[Opening DATA UNDER STUDY section]

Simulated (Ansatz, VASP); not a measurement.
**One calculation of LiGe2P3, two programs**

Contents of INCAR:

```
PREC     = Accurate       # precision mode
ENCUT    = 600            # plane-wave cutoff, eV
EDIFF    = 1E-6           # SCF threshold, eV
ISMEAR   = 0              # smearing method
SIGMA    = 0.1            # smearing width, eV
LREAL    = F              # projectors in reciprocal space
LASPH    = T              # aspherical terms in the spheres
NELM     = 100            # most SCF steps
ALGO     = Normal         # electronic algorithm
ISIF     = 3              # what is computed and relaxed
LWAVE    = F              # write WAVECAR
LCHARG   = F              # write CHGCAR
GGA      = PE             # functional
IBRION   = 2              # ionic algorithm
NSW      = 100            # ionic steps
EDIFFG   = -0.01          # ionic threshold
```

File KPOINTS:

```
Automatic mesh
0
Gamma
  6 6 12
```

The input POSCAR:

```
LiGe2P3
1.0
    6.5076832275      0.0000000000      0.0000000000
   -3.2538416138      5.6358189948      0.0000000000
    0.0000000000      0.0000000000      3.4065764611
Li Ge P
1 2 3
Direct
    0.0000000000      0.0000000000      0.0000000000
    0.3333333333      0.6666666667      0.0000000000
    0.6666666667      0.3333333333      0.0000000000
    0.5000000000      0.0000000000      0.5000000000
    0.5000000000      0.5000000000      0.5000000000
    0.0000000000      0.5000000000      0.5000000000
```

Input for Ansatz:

[Closing DATA UNDER STUDY section]

● **REQUIREMENT**: This exercise calls for every record above to be written out again exactly.

● **RESPONSE BOX**:
Simulated (Ansatz, VASP); not a measurement.
**One calculation of LiGe2P3, two programs**

Contents of INCAR:

```
PREC     = Accurate       # precision mode
ENCUT    = 600            # plane-wave cutoff, eV
EDIFF    = 1E-6           # SCF threshold, eV
ISMEAR   = 0              # smearing method
SIGMA    = 0.1            # smearing width, eV
LREAL    = F              # projectors in reciprocal space
LASPH    = T              # aspherical terms in the spheres
NELM     = 100            # most SCF steps
ALGO     = Normal         # electronic algorithm
ISIF     = 3              # what is computed and relaxed
LWAVE    = F              # write WAVECAR
LCHARG   = F              # write CHGCAR
GGA      = PE             # functional
IBRION   = 2              # ionic algorithm
NSW      = 100            # ionic steps
EDIFFG   = -0.01          # ionic threshold
```

File KPOINTS:

```
Automatic mesh
0
Gamma
  6 6 12
```

The input POSCAR:

```
LiGe2P3
1.0
    6.5076832275      0.0000000000      0.0000000000
   -3.2538416138      5.6358189948      0.0000000000
    0.0000000000      0.0000000000      3.4065764611
Li Ge P
1 2 3
Direct
    0.0000000000      0.0000000000      0.0000000000
    0.3333333333      0.6666666667      0.0000000000
    0.6666666667      0.3333333333      0.0000000000
    0.5000000000      0.0000000000      0.5000000000
    0.5000000000      0.5000000000      0.5000000000
    0.0000000000      0.5000000000      0.5000000000
```

Input for Ansatz:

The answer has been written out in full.